■ **Extracted records**:
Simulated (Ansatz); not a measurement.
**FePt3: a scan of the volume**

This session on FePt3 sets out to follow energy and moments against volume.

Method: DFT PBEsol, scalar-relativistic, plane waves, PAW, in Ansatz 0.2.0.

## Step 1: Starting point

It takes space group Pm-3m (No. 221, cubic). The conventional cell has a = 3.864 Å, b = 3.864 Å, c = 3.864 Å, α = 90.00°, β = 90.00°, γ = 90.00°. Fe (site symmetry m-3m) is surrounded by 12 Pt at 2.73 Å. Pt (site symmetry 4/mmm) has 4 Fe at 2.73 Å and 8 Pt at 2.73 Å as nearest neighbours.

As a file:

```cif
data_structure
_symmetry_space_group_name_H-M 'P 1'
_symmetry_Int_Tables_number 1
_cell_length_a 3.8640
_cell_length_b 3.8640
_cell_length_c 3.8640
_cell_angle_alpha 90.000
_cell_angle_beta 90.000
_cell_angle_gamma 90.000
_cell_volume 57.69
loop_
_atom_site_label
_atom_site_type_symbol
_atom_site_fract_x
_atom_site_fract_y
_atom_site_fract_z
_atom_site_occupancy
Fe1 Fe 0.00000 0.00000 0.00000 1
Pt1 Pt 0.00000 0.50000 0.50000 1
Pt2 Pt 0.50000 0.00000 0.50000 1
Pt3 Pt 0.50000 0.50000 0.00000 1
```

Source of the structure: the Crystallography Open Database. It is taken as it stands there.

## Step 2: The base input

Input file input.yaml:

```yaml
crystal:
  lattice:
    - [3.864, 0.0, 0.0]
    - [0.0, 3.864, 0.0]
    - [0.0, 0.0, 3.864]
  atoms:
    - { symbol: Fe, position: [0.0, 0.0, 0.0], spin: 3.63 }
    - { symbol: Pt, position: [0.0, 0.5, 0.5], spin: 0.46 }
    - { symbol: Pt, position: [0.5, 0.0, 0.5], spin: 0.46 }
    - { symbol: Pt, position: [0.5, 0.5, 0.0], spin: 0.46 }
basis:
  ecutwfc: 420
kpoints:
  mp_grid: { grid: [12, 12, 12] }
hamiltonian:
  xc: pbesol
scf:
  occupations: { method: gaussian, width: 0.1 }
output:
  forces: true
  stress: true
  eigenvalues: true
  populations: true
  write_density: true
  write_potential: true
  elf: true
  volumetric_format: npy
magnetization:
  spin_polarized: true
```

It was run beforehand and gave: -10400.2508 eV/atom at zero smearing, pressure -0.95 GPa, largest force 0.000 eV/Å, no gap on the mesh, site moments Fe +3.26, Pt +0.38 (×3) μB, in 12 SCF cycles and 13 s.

■ **Assignment**:
Quote the data above verbatim from its first line to the line that includes "## Step 1: Starting point", with both boundary lines retained.

■ **Task response**:
Simulated (Ansatz); not a measurement.
**FePt3: a scan of the volume**

This session on FePt3 sets out to follow energy and moments against volume.

Method: DFT PBEsol, scalar-relativistic, plane waves, PAW, in Ansatz 0.2.0.

## Step 1: Starting point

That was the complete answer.